**Requirement:** The data below holds the lines to copy: everything from the line containing "- outcome: converged" to the line containing "- largest force", both ends included, set down exactly.

[Data provided Boundary: Start]
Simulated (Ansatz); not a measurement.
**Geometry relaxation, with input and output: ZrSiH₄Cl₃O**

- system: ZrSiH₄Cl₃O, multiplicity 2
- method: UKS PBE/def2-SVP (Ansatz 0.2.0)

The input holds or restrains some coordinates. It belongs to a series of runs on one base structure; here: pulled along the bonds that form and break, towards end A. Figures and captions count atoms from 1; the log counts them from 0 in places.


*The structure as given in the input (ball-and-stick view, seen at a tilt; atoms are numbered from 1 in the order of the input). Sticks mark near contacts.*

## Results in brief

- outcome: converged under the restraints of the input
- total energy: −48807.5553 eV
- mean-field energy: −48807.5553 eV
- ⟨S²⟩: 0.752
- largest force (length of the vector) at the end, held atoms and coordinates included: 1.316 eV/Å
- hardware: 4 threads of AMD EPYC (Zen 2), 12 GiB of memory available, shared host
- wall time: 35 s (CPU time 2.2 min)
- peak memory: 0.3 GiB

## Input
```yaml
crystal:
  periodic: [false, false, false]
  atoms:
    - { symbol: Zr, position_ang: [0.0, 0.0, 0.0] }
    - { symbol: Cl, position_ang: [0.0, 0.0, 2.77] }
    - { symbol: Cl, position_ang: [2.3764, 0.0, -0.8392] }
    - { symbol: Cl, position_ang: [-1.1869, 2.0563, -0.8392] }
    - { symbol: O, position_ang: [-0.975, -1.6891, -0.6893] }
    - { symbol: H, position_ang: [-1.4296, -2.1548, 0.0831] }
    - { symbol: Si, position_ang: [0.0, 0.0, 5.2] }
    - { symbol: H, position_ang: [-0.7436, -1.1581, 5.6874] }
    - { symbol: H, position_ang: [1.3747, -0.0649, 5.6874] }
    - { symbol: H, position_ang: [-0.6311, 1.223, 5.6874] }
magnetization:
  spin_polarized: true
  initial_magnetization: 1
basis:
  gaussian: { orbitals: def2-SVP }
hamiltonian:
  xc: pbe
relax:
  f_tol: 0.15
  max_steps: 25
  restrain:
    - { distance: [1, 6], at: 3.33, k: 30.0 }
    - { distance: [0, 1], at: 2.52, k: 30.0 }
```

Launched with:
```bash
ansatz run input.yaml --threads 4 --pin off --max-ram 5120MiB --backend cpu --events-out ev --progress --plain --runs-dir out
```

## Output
[Data provided Boundary: End]

**Worked solution:**
- outcome: converged under the restraints of the input
- total energy: −48807.5553 eV
- mean-field energy: −48807.5553 eV
- ⟨S²⟩: 0.752
- largest force (length of the vector) at the end, held atoms and coordinates included: 1.316 eV/Å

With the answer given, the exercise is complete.